## ACTIVITY
Your job with the data below is to output exactly the lines from the one holding "- dipole moment: 0.69 D" down to the one holding "- HOMO–LUMO gap: 8.43 eV", both included, and no others.

## PROVIDED MATERIAL
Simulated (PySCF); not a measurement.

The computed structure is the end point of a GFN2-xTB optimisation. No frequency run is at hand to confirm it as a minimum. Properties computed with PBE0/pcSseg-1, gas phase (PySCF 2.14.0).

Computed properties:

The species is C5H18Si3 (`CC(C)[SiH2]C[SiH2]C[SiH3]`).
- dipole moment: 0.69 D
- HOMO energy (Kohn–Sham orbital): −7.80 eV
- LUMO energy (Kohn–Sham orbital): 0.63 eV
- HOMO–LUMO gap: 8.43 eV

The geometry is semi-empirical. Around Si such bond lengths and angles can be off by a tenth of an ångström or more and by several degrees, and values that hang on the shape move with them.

## REPLY
- dipole moment: 0.69 D
- HOMO energy (Kohn–Sham orbital): −7.80 eV
- LUMO energy (Kohn–Sham orbital): 0.63 eV
- HOMO–LUMO gap: 8.43 eV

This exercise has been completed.